** Opening RECORDED DATA block **
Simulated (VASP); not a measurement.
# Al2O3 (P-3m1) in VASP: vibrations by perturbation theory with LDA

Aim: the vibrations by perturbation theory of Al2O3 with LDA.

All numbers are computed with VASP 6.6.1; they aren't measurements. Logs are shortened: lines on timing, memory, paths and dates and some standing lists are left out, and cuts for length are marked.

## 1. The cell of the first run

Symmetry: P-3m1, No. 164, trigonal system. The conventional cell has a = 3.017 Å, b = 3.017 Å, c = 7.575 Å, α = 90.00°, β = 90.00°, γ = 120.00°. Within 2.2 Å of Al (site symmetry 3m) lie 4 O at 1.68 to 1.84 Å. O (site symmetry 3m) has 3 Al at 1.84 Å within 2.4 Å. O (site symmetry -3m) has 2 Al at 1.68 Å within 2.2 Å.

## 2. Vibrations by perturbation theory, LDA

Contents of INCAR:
** Closing RECORDED DATA block **

__WORK ORDER__
Return word for word the lines above from the line with "# Al2O3 (P-3m1)" to the line with "## 2. Vibrations by perturbation theory, LDA", including both and leaving out all others.

__TASK ANSWER__
# Al2O3 (P-3m1) in VASP: vibrations by perturbation theory with LDA

Aim: the vibrations by perturbation theory of Al2O3 with LDA.

All numbers are computed with VASP 6.6.1; they aren't measurements. Logs are shortened: lines on timing, memory, paths and dates and some standing lists are left out, and cuts for length are marked.

## 1. The cell of the first run

Symmetry: P-3m1, No. 164, trigonal system. The conventional cell has a = 3.017 Å, b = 3.017 Å, c = 7.575 Å, α = 90.00°, β = 90.00°, γ = 120.00°. Within 2.2 Å of Al (site symmetry 3m) lie 4 O at 1.68 to 1.84 Å. O (site symmetry 3m) has 3 Al at 1.84 Å within 2.4 Å. O (site symmetry -3m) has 2 Al at 1.68 Å within 2.2 Å.

## 2. Vibrations by perturbation theory, LDA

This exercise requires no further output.